DATA:
BEGIN

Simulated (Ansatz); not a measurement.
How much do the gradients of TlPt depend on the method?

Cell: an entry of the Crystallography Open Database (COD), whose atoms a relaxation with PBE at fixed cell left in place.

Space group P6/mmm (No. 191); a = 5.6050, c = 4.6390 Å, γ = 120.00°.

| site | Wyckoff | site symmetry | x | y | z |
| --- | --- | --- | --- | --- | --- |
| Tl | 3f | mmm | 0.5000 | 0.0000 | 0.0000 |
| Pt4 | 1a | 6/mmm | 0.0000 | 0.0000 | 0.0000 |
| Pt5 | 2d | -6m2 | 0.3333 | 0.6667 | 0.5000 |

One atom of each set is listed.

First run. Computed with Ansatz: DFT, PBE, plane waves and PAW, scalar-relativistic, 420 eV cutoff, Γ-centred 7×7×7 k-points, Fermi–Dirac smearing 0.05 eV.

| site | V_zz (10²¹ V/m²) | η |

END

Taking the records from the top, repeat each line exactly until you have repeated the line that contains "First run. Computed".

EXERCISE OUTPUT:
Simulated (Ansatz); not a measurement.
How much do the gradients of TlPt depend on the method?

Cell: an entry of the Crystallography Open Database (COD), whose atoms a relaxation with PBE at fixed cell left in place.

Space group P6/mmm (No. 191); a = 5.6050, c = 4.6390 Å, γ = 120.00°.

| site | Wyckoff | site symmetry | x | y | z |
| --- | --- | --- | --- | --- | --- |
| Tl | 3f | mmm | 0.5000 | 0.0000 | 0.0000 |
| Pt4 | 1a | 6/mmm | 0.0000 | 0.0000 | 0.0000 |
| Pt5 | 2d | -6m2 | 0.3333 | 0.6667 | 0.5000 |

One atom of each set is listed.

First run. Computed with Ansatz: DFT, PBE, plane waves and PAW, scalar-relativistic, 420 eV cutoff, Γ-centred 7×7×7 k-points, Fermi–Dirac smearing 0.05 eV.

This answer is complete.